----------------

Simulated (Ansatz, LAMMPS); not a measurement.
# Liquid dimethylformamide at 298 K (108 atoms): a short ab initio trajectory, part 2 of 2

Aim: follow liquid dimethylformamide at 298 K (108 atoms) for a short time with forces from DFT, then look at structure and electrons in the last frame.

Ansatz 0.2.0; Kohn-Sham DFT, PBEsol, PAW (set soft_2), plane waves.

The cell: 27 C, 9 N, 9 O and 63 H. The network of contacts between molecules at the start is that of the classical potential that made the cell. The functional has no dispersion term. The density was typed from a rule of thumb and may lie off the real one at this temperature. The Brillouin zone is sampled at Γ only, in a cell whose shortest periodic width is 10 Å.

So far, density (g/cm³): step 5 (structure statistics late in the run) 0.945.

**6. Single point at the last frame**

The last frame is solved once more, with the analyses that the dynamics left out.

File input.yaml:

----------------

### Required action
Nothing but an exact copy of the lines from the first one above through the line holding "Aim: follow liquid" should be returned.

### Written answer
Simulated (Ansatz, LAMMPS); not a measurement.
# Liquid dimethylformamide at 298 K (108 atoms): a short ab initio trajectory, part 2 of 2

Aim: follow liquid dimethylformamide at 298 K (108 atoms) for a short time with forces from DFT, then look at structure and electrons in the last frame.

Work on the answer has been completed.